> **Extracted information**
────

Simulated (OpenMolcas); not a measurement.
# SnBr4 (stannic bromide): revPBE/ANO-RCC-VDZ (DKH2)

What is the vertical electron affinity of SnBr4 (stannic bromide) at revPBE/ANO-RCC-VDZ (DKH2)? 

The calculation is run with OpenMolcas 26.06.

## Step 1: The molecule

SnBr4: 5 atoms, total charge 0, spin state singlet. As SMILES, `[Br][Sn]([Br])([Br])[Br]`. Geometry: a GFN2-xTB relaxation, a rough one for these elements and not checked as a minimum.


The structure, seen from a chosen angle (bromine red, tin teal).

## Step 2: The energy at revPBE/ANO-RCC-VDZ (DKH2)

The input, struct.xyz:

────

> **Work order**
Restate the records in full, keeping every word as it is.

> **Solution**
Simulated (OpenMolcas); not a measurement.
# SnBr4 (stannic bromide): revPBE/ANO-RCC-VDZ (DKH2)

What is the vertical electron affinity of SnBr4 (stannic bromide) at revPBE/ANO-RCC-VDZ (DKH2)? 

The calculation is run with OpenMolcas 26.06.

## Step 1: The molecule

SnBr4: 5 atoms, total charge 0, spin state singlet. As SMILES, `[Br][Sn]([Br])([Br])[Br]`. Geometry: a GFN2-xTB relaxation, a rough one for these elements and not checked as a minimum.


The structure, seen from a chosen angle (bromine red, tin teal).

## Step 2: The energy at revPBE/ANO-RCC-VDZ (DKH2)

The input, struct.xyz:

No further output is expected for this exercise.